- _Data listing_
=-=-=-=-=

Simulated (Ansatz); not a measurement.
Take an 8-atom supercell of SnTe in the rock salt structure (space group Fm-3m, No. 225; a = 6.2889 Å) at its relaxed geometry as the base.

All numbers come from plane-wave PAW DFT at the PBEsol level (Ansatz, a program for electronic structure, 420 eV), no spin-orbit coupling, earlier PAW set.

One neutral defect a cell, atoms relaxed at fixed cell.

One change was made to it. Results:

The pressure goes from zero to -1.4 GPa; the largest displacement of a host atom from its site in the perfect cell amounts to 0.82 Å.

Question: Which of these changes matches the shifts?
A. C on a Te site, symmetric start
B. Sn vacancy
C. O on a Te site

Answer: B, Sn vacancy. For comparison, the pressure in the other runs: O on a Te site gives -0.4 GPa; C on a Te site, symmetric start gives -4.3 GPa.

=-=-=-=-=

- _Task item_
Copy all of the listing above exactly, please.

- _Exercise answer_
Simulated (Ansatz); not a measurement.
Take an 8-atom supercell of SnTe in the rock salt structure (space group Fm-3m, No. 225; a = 6.2889 Å) at its relaxed geometry as the base.

All numbers come from plane-wave PAW DFT at the PBEsol level (Ansatz, a program for electronic structure, 420 eV), no spin-orbit coupling, earlier PAW set.

One neutral defect a cell, atoms relaxed at fixed cell.

One change was made to it. Results:

The pressure goes from zero to -1.4 GPa; the largest displacement of a host atom from its site in the perfect cell amounts to 0.82 Å.

Question: Which of these changes matches the shifts?
A. C on a Te site, symmetric start
B. Sn vacancy
C. O on a Te site

Answer: B, Sn vacancy. For comparison, the pressure in the other runs: O on a Te site gives -0.4 GPa; C on a Te site, symmetric start gives -4.3 GPa.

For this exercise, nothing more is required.